§ The data
•••

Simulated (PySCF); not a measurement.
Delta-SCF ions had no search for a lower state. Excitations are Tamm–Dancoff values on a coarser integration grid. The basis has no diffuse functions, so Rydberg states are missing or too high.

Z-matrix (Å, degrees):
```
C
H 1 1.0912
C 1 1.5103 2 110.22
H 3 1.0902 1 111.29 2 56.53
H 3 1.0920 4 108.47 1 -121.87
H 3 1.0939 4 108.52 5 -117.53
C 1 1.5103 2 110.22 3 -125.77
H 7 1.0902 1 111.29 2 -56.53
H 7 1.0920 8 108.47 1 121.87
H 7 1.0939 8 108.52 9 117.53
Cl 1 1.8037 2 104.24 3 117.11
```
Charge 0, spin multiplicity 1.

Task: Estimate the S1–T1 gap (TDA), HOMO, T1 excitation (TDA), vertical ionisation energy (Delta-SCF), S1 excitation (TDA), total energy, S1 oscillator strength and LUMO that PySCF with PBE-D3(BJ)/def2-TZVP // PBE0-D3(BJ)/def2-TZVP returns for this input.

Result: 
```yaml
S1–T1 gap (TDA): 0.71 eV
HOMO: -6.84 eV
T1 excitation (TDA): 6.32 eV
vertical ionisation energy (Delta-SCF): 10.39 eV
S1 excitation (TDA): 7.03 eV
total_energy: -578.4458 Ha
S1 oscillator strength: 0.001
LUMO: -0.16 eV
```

•••

§ Work request
Having looked over the entries above, reproduce all of them exactly.

§ Your response
Simulated (PySCF); not a measurement.
Delta-SCF ions had no search for a lower state. Excitations are Tamm–Dancoff values on a coarser integration grid. The basis has no diffuse functions, so Rydberg states are missing or too high.

Z-matrix (Å, degrees):
```
C
H 1 1.0912
C 1 1.5103 2 110.22
H 3 1.0902 1 111.29 2 56.53
H 3 1.0920 4 108.47 1 -121.87
H 3 1.0939 4 108.52 5 -117.53
C 1 1.5103 2 110.22 3 -125.77
H 7 1.0902 1 111.29 2 -56.53
H 7 1.0920 8 108.47 1 121.87
H 7 1.0939 8 108.52 9 117.53
Cl 1 1.8037 2 104.24 3 117.11
```
Charge 0, spin multiplicity 1.

Task: Estimate the S1–T1 gap (TDA), HOMO, T1 excitation (TDA), vertical ionisation energy (Delta-SCF), S1 excitation (TDA), total energy, S1 oscillator strength and LUMO that PySCF with PBE-D3(BJ)/def2-TZVP // PBE0-D3(BJ)/def2-TZVP returns for this input.

Result: 
```yaml
S1–T1 gap (TDA): 0.71 eV
HOMO: -6.84 eV
T1 excitation (TDA): 6.32 eV
vertical ionisation energy (Delta-SCF): 10.39 eV
S1 excitation (TDA): 7.03 eV
total_energy: -578.4458 Ha
S1 oscillator strength: 0.001
LUMO: -0.16 eV
```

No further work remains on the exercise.